--- START ---

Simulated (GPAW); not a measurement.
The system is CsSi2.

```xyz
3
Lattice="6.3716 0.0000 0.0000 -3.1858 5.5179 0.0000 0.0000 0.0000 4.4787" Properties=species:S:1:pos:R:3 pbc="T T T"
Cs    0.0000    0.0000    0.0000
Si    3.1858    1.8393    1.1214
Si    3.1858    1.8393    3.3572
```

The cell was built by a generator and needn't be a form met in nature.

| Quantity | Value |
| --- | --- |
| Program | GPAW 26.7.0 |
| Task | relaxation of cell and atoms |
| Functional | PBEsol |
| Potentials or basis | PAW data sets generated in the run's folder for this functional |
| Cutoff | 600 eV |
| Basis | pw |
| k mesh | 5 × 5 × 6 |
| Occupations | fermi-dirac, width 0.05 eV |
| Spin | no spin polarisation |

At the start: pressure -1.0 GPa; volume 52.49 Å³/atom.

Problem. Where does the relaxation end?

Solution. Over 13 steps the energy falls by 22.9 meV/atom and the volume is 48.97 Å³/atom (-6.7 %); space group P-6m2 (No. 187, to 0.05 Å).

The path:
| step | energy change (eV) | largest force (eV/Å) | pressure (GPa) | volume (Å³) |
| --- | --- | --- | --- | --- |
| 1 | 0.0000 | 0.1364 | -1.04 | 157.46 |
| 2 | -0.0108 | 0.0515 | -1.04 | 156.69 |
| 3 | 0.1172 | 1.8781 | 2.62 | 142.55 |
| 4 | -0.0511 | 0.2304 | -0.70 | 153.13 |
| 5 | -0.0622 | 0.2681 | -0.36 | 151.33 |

--- END ---

The required result is an identical copy of the records above.

§ Written answer:
Simulated (GPAW); not a measurement.
The system is CsSi2.

```xyz
3
Lattice="6.3716 0.0000 0.0000 -3.1858 5.5179 0.0000 0.0000 0.0000 4.4787" Properties=species:S:1:pos:R:3 pbc="T T T"
Cs    0.0000    0.0000    0.0000
Si    3.1858    1.8393    1.1214
Si    3.1858    1.8393    3.3572
```

The cell was built by a generator and needn't be a form met in nature.

| Quantity | Value |
| --- | --- |
| Program | GPAW 26.7.0 |
| Task | relaxation of cell and atoms |
| Functional | PBEsol |
| Potentials or basis | PAW data sets generated in the run's folder for this functional |
| Cutoff | 600 eV |
| Basis | pw |
| k mesh | 5 × 5 × 6 |
| Occupations | fermi-dirac, width 0.05 eV |
| Spin | no spin polarisation |

At the start: pressure -1.0 GPa; volume 52.49 Å³/atom.

Problem. Where does the relaxation end?

Solution. Over 13 steps the energy falls by 22.9 meV/atom and the volume is 48.97 Å³/atom (-6.7 %); space group P-6m2 (No. 187, to 0.05 Å).

The path:
| step | energy change (eV) | largest force (eV/Å) | pressure (GPa) | volume (Å³) |
| --- | --- | --- | --- | --- |
| 1 | 0.0000 | 0.1364 | -1.04 | 157.46 |
| 2 | -0.0108 | 0.0515 | -1.04 | 156.69 |
| 3 | 0.1172 | 1.8781 | 2.62 | 142.55 |
| 4 | -0.0511 | 0.2304 | -0.70 | 153.13 |
| 5 | -0.0622 | 0.2681 | -0.36 | 151.33 |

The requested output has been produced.